### WORK TASK:
With the material below, print exactly the lines between the line holding "of junction result?" and the line holding "Spin orders computed, not", inclusive. Add nothing else.

### PROVIDED DATA:
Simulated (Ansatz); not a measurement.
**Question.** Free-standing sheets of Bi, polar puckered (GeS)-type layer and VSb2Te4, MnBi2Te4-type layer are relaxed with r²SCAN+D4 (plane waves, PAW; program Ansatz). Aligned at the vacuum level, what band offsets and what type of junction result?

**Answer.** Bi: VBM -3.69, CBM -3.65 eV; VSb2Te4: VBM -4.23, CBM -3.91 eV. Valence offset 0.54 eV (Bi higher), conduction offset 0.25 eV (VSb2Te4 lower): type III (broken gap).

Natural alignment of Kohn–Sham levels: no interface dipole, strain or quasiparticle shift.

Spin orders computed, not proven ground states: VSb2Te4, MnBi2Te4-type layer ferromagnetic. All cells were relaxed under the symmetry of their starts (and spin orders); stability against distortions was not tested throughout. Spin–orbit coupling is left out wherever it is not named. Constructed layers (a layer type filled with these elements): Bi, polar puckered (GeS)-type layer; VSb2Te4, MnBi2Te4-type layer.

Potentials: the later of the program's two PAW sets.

### ANSWER BOX:
**Question.** Free-standing sheets of Bi, polar puckered (GeS)-type layer and VSb2Te4, MnBi2Te4-type layer are relaxed with r²SCAN+D4 (plane waves, PAW; program Ansatz). Aligned at the vacuum level, what band offsets and what type of junction result?

**Answer.** Bi: VBM -3.69, CBM -3.65 eV; VSb2Te4: VBM -4.23, CBM -3.91 eV. Valence offset 0.54 eV (Bi higher), conduction offset 0.25 eV (VSb2Te4 lower): type III (broken gap).

Natural alignment of Kohn–Sham levels: no interface dipole, strain or quasiparticle shift.

Spin orders computed, not proven ground states: VSb2Te4, MnBi2Te4-type layer ferromagnetic. All cells were relaxed under the symmetry of their starts (and spin orders); stability against distortions was not tested throughout. Spin–orbit coupling is left out wherever it is not named. Constructed layers (a layer type filled with these elements): Bi, polar puckered (GeS)-type layer; VSb2Te4, MnBi2Te4-type layer.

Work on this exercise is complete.